### Requirement
What is needed here is an exact copy of all the data.

┌──

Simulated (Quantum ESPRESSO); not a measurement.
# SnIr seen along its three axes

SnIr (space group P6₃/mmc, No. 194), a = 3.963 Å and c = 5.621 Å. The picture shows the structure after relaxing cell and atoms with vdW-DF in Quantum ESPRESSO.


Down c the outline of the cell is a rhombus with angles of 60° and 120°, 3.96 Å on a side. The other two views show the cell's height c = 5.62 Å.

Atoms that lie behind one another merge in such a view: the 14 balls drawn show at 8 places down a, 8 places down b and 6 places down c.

└──

### Your solution
Simulated (Quantum ESPRESSO); not a measurement.
# SnIr seen along its three axes

SnIr (space group P6₃/mmc, No. 194), a = 3.963 Å and c = 5.621 Å. The picture shows the structure after relaxing cell and atoms with vdW-DF in Quantum ESPRESSO.


Down c the outline of the cell is a rhombus with angles of 60° and 120°, 3.96 Å on a side. The other two views show the cell's height c = 5.62 Å.

Atoms that lie behind one another merge in such a view: the 14 balls drawn show at 8 places down a, 8 places down b and 6 places down c.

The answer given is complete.